Assignment: The complete listing should be restated word for word.

Segment Start: Data supplied

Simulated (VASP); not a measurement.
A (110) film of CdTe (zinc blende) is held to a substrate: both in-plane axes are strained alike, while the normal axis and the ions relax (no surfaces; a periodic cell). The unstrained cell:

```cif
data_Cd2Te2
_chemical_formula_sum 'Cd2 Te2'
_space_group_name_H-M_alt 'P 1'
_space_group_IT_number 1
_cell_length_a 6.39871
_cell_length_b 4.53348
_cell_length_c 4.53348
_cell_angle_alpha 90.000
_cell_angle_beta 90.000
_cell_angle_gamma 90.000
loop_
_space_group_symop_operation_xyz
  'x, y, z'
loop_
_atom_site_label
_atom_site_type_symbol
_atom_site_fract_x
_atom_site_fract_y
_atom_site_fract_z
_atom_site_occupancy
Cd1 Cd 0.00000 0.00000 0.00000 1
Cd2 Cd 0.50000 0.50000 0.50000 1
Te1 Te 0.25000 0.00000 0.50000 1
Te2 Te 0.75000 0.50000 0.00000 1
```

Segment End: Data supplied

Response area:
Simulated (VASP); not a measurement.
A (110) film of CdTe (zinc blende) is held to a substrate: both in-plane axes are strained alike, while the normal axis and the ions relax (no surfaces; a periodic cell). The unstrained cell:

```cif
data_Cd2Te2
_chemical_formula_sum 'Cd2 Te2'
_space_group_name_H-M_alt 'P 1'
_space_group_IT_number 1
_cell_length_a 6.39871
_cell_length_b 4.53348
_cell_length_c 4.53348
_cell_angle_alpha 90.000
_cell_angle_beta 90.000
_cell_angle_gamma 90.000
loop_
_space_group_symop_operation_xyz
  'x, y, z'
loop_
_atom_site_label
_atom_site_type_symbol
_atom_site_fract_x
_atom_site_fract_y
_atom_site_fract_z
_atom_site_occupancy
Cd1 Cd 0.00000 0.00000 0.00000 1
Cd2 Cd 0.50000 0.50000 0.50000 1
Te1 Te 0.25000 0.00000 0.50000 1
Te2 Te 0.75000 0.50000 0.00000 1
```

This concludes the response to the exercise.